◆ Work request
If a line comes after the one containing "This step: DFT, PBE, plane-wave", leave it out; copy every line before it, and that line too, exactly as written, starting from the first line of the entries.

◆ Supplied entries
_ _ _ _

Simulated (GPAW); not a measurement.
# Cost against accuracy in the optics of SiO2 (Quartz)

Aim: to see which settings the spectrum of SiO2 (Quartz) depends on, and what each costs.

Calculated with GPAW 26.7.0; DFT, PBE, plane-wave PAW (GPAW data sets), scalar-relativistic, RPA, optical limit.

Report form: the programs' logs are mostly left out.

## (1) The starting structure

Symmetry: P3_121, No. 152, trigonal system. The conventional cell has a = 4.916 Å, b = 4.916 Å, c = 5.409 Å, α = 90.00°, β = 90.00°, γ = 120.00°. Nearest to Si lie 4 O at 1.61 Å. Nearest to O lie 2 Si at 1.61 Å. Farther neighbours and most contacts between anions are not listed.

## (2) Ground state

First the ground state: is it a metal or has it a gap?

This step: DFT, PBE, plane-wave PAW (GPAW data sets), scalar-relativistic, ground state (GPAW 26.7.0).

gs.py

_ _ _ _

◆ Response box
Simulated (GPAW); not a measurement.
# Cost against accuracy in the optics of SiO2 (Quartz)

Aim: to see which settings the spectrum of SiO2 (Quartz) depends on, and what each costs.

Calculated with GPAW 26.7.0; DFT, PBE, plane-wave PAW (GPAW data sets), scalar-relativistic, RPA, optical limit.

Report form: the programs' logs are mostly left out.

## (1) The starting structure

Symmetry: P3_121, No. 152, trigonal system. The conventional cell has a = 4.916 Å, b = 4.916 Å, c = 5.409 Å, α = 90.00°, β = 90.00°, γ = 120.00°. Nearest to Si lie 4 O at 1.61 Å. Nearest to O lie 2 Si at 1.61 Å. Farther neighbours and most contacts between anions are not listed.

## (2) Ground state

First the ground state: is it a metal or has it a gap?

This step: DFT, PBE, plane-wave PAW (GPAW data sets), scalar-relativistic, ground state (GPAW 26.7.0).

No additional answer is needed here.